- Work request:
Give again, unaltered, the lines of the listing below that run from the line having "Skeletal drawing of a molecule." through the line having "Give the formula, hydrogens included.".

- Records supplied:
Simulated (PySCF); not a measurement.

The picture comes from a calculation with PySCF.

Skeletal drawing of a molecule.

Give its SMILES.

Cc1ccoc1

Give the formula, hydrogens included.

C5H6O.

- Problem solution:
Skeletal drawing of a molecule.

Give its SMILES.

Cc1ccoc1

Give the formula, hydrogens included.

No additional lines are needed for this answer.